◇ ◇ ◇ ◇ ◇
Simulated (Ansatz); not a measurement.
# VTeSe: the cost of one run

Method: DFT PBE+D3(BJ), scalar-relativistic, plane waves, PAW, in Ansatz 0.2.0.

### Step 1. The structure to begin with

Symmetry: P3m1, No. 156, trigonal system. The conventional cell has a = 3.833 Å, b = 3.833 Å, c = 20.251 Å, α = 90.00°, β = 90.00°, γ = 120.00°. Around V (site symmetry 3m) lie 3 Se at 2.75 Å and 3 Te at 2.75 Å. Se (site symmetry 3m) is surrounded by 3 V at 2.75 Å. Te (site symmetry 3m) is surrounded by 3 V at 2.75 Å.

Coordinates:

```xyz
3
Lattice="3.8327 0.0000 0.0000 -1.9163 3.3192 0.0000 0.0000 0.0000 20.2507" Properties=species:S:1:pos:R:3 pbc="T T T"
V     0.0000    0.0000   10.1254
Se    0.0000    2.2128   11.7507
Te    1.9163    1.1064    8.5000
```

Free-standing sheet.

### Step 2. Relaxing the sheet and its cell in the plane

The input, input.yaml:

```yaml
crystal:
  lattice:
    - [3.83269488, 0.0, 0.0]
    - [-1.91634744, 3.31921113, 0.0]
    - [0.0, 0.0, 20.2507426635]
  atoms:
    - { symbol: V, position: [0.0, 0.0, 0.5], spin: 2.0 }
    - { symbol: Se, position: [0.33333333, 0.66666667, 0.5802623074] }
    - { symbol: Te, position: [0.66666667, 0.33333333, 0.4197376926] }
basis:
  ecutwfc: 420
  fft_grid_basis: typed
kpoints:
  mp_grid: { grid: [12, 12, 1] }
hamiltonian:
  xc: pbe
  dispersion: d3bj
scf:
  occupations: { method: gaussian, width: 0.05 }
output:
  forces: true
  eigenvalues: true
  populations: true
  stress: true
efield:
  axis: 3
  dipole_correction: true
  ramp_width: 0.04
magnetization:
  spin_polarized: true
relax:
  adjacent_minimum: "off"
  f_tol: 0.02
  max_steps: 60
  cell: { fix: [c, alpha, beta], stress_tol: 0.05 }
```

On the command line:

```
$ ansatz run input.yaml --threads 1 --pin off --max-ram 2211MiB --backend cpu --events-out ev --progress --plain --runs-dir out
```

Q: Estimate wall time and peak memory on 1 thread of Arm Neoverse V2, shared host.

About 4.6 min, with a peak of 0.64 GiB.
◇ ◇ ◇ ◇ ◇

◆ WORK ITEM
The first line of the entries above marks where to begin; repeat each line exactly through the one that contains "### Step 1. The structure to begin with", and include that line.

◆ WRITTEN REPLY
Simulated (Ansatz); not a measurement.
# VTeSe: the cost of one run

Method: DFT PBE+D3(BJ), scalar-relativistic, plane waves, PAW, in Ansatz 0.2.0.

### Step 1. The structure to begin with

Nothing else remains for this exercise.